- _Required action_
Through the line that contains "Spin-orbit coupling, left", return the data below exactly, starting at its first line; leave the rest out.

◆ ◆ ◆ ◆ ◆ ◆ ◆

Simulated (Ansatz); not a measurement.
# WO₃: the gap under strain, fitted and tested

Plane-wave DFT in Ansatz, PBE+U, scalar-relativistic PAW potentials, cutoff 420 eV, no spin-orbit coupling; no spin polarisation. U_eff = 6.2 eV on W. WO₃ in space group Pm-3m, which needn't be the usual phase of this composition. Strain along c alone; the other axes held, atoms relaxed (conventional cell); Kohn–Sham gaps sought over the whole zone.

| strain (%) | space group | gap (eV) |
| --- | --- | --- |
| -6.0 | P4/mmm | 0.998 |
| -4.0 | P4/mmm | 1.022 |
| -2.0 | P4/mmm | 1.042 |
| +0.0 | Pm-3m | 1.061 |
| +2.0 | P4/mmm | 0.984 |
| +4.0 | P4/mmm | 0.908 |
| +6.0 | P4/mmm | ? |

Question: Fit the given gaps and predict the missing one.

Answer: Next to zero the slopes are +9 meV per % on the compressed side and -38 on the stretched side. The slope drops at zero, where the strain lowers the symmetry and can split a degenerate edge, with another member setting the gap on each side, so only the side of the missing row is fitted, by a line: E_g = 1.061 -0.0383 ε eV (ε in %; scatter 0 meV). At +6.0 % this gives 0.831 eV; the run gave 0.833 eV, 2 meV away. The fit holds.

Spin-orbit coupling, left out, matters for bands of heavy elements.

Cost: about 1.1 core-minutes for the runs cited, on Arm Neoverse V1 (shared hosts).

◆ ◆ ◆ ◆ ◆ ◆ ◆

- _Written answer_
Simulated (Ansatz); not a measurement.
# WO₃: the gap under strain, fitted and tested

Plane-wave DFT in Ansatz, PBE+U, scalar-relativistic PAW potentials, cutoff 420 eV, no spin-orbit coupling; no spin polarisation. U_eff = 6.2 eV on W. WO₃ in space group Pm-3m, which needn't be the usual phase of this composition. Strain along c alone; the other axes held, atoms relaxed (conventional cell); Kohn–Sham gaps sought over the whole zone.

| strain (%) | space group | gap (eV) |
| --- | --- | --- |
| -6.0 | P4/mmm | 0.998 |
| -4.0 | P4/mmm | 1.022 |
| -2.0 | P4/mmm | 1.042 |
| +0.0 | Pm-3m | 1.061 |
| +2.0 | P4/mmm | 0.984 |
| +4.0 | P4/mmm | 0.908 |
| +6.0 | P4/mmm | ? |

Question: Fit the given gaps and predict the missing one.

Answer: Next to zero the slopes are +9 meV per % on the compressed side and -38 on the stretched side. The slope drops at zero, where the strain lowers the symmetry and can split a degenerate edge, with another member setting the gap on each side, so only the side of the missing row is fitted, by a line: E_g = 1.061 -0.0383 ε eV (ε in %; scatter 0 meV). At +6.0 % this gives 0.831 eV; the run gave 0.833 eV, 2 meV away. The fit holds.

Spin-orbit coupling, left out, matters for bands of heavy elements.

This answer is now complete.